## Brief
In the listing below, locate the line that contains "- lattice constant" and the line that contains "Ansatz's density-functional and". Restate word for word those two lines and every line between them, and nothing else.

## Supplied records
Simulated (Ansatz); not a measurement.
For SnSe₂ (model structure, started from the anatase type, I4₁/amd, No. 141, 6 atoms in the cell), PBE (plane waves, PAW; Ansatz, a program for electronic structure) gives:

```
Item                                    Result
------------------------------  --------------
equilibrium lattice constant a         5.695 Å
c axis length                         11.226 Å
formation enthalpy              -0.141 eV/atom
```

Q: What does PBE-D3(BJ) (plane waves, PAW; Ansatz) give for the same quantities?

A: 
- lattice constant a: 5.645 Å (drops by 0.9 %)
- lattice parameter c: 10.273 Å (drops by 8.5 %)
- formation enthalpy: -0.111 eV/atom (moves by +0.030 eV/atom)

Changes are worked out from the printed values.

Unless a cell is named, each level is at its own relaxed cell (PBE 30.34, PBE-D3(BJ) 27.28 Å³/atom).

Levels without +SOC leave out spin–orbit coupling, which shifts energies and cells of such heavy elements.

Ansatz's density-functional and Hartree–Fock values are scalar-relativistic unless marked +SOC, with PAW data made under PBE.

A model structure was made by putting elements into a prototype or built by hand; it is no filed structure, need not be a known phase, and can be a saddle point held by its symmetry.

## Written answer
- lattice constant a: 5.645 Å (drops by 0.9 %)
- lattice parameter c: 10.273 Å (drops by 8.5 %)
- formation enthalpy: -0.111 eV/atom (moves by +0.030 eV/atom)

Changes are worked out from the printed values.

Unless a cell is named, each level is at its own relaxed cell (PBE 30.34, PBE-D3(BJ) 27.28 Å³/atom).

Levels without +SOC leave out spin–orbit coupling, which shifts energies and cells of such heavy elements.

Ansatz's density-functional and Hartree–Fock values are scalar-relativistic unless marked +SOC, with PAW data made under PBE.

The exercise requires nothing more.